ACTIVITY:
Your task is to print each record exactly as it reads.

*** Begin section ***
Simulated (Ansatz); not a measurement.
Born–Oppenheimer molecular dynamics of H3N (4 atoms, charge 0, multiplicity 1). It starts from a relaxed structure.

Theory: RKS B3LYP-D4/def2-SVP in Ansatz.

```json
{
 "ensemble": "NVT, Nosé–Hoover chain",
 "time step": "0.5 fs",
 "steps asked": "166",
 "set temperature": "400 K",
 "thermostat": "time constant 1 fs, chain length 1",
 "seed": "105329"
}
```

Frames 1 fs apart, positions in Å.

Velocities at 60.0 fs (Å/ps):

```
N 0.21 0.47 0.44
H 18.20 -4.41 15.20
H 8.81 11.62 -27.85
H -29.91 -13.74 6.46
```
*** End section ***

TASK ANSWER:
Simulated (Ansatz); not a measurement.
Born–Oppenheimer molecular dynamics of H3N (4 atoms, charge 0, multiplicity 1). It starts from a relaxed structure.

Theory: RKS B3LYP-D4/def2-SVP in Ansatz.

```json
{
 "ensemble": "NVT, Nosé–Hoover chain",
 "time step": "0.5 fs",
 "steps asked": "166",
 "set temperature": "400 K",
 "thermostat": "time constant 1 fs, chain length 1",
 "seed": "105329"
}
```

Frames 1 fs apart, positions in Å.

Velocities at 60.0 fs (Å/ps):

```
N 0.21 0.47 0.44
H 18.20 -4.41 15.20
H 8.81 11.62 -27.85
H -29.91 -13.74 6.46
```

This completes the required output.